> Given records
·····

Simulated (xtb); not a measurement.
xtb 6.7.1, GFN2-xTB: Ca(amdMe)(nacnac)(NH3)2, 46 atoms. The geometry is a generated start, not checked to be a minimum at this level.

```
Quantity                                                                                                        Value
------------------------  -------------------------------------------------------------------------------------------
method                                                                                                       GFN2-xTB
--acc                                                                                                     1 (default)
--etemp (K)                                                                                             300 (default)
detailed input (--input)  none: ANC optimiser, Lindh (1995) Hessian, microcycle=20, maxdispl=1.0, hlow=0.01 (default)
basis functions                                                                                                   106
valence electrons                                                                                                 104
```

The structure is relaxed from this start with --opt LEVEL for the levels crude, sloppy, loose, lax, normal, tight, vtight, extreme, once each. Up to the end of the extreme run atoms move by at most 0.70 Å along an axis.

·····

> Action item
Transcribe every record exactly, keeping each line as it is.

> Response box
Simulated (xtb); not a measurement.
xtb 6.7.1, GFN2-xTB: Ca(amdMe)(nacnac)(NH3)2, 46 atoms. The geometry is a generated start, not checked to be a minimum at this level.

```
Quantity                                                                                                        Value
------------------------  -------------------------------------------------------------------------------------------
method                                                                                                       GFN2-xTB
--acc                                                                                                     1 (default)
--etemp (K)                                                                                             300 (default)
detailed input (--input)  none: ANC optimiser, Lindh (1995) Hessian, microcycle=20, maxdispl=1.0, hlow=0.01 (default)
basis functions                                                                                                   106
valence electrons                                                                                                 104
```

The structure is relaxed from this start with --opt LEVEL for the levels crude, sloppy, loose, lax, normal, tight, vtight, extreme, once each. Up to the end of the extreme run atoms move by at most 0.70 Å along an axis.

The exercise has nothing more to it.